Give again, exactly as written, each line of the material below starting at the line that contains "# Layer-resolved density" and ending at the line that contains "Within 1 eV". Both ends count, and no other line does.

::: Data provided

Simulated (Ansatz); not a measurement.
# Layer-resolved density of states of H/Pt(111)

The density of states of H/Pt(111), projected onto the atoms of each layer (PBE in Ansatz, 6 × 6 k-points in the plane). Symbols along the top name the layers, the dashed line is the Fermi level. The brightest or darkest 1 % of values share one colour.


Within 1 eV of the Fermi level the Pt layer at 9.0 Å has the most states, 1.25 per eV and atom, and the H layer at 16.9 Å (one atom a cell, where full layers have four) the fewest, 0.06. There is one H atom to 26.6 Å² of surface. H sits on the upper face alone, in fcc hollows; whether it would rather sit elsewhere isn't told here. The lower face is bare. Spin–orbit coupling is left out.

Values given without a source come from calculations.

::::::

Exercise response
# Layer-resolved density of states of H/Pt(111)

The density of states of H/Pt(111), projected onto the atoms of each layer (PBE in Ansatz, 6 × 6 k-points in the plane). Symbols along the top name the layers, the dashed line is the Fermi level. The brightest or darkest 1 % of values share one colour.


Within 1 eV of the Fermi level the Pt layer at 9.0 Å has the most states, 1.25 per eV and atom, and the H layer at 16.9 Å (one atom a cell, where full layers have four) the fewest, 0.06. There is one H atom to 26.6 Å² of surface. H sits on the upper face alone, in fcc hollows; whether it would rather sit elsewhere isn't told here. The lower face is bare. Spin–orbit coupling is left out.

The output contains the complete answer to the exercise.